_Task item_
Nothing but the data itself, reproduced exactly, is the expected answer.

= = =
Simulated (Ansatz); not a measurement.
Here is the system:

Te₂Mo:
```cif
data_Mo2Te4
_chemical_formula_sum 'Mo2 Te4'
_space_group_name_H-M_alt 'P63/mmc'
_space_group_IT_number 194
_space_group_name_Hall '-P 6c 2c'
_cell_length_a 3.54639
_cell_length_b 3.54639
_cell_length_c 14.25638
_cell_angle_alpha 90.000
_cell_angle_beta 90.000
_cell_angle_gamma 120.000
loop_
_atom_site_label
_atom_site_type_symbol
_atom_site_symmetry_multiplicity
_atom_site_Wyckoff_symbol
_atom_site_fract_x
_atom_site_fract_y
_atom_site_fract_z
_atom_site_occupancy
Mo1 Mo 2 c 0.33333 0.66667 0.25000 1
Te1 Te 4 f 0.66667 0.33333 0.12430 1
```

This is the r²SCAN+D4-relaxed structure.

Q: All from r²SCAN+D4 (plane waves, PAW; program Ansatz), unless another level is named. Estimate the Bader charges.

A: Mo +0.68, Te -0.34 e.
= = =

_Response_
Simulated (Ansatz); not a measurement.
Here is the system:

Te₂Mo:
```cif
data_Mo2Te4
_chemical_formula_sum 'Mo2 Te4'
_space_group_name_H-M_alt 'P63/mmc'
_space_group_IT_number 194
_space_group_name_Hall '-P 6c 2c'
_cell_length_a 3.54639
_cell_length_b 3.54639
_cell_length_c 14.25638
_cell_angle_alpha 90.000
_cell_angle_beta 90.000
_cell_angle_gamma 120.000
loop_
_atom_site_label
_atom_site_type_symbol
_atom_site_symmetry_multiplicity
_atom_site_Wyckoff_symbol
_atom_site_fract_x
_atom_site_fract_y
_atom_site_fract_z
_atom_site_occupancy
Mo1 Mo 2 c 0.33333 0.66667 0.25000 1
Te1 Te 4 f 0.66667 0.33333 0.12430 1
```

This is the r²SCAN+D4-relaxed structure.

Q: All from r²SCAN+D4 (plane waves, PAW; program Ansatz), unless another level is named. Estimate the Bader charges.

A: Mo +0.68, Te -0.34 e.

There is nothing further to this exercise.